● **SUPPLIED RECORDS**:
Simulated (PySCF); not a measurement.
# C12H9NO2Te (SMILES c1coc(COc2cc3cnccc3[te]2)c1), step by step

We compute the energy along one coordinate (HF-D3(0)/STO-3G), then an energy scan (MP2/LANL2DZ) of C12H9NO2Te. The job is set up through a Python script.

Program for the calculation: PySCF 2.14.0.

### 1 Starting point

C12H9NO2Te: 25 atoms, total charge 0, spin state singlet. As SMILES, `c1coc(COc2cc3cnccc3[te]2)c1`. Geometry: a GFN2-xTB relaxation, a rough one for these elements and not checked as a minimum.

● **REQUIRED ACTION**: Give the data again, exactly.

● **ANSWER AREA**:
Simulated (PySCF); not a measurement.
# C12H9NO2Te (SMILES c1coc(COc2cc3cnccc3[te]2)c1), step by step

We compute the energy along one coordinate (HF-D3(0)/STO-3G), then an energy scan (MP2/LANL2DZ) of C12H9NO2Te. The job is set up through a Python script.

Program for the calculation: PySCF 2.14.0.

### 1 Starting point

C12H9NO2Te: 25 atoms, total charge 0, spin state singlet. As SMILES, `c1coc(COc2cc3cnccc3[te]2)c1`. Geometry: a GFN2-xTB relaxation, a rough one for these elements and not checked as a minimum.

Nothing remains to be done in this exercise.